Work instruction:
From the first line to the last, reproduce the records exactly as they appear below.

Listed entries:

==========

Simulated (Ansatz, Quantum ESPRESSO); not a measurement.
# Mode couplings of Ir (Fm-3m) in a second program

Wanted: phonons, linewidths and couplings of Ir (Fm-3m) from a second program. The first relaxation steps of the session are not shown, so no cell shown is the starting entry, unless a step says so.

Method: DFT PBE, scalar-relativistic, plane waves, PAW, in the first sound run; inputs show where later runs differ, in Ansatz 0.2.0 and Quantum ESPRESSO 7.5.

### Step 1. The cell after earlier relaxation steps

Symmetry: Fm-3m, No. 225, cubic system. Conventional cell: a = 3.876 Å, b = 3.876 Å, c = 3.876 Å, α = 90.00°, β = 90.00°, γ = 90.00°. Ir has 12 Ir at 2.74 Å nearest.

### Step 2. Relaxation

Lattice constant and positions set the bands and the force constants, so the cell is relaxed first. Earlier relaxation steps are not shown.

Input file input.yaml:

==========

Exercise solution:
Simulated (Ansatz, Quantum ESPRESSO); not a measurement.
# Mode couplings of Ir (Fm-3m) in a second program

Wanted: phonons, linewidths and couplings of Ir (Fm-3m) from a second program. The first relaxation steps of the session are not shown, so no cell shown is the starting entry, unless a step says so.

Method: DFT PBE, scalar-relativistic, plane waves, PAW, in the first sound run; inputs show where later runs differ, in Ansatz 0.2.0 and Quantum ESPRESSO 7.5.

### Step 1. The cell after earlier relaxation steps

Symmetry: Fm-3m, No. 225, cubic system. Conventional cell: a = 3.876 Å, b = 3.876 Å, c = 3.876 Å, α = 90.00°, β = 90.00°, γ = 90.00°. Ir has 12 Ir at 2.74 Å nearest.

### Step 2. Relaxation

Lattice constant and positions set the bands and the force constants, so the cell is relaxed first. Earlier relaxation steps are not shown.

Input file input.yaml:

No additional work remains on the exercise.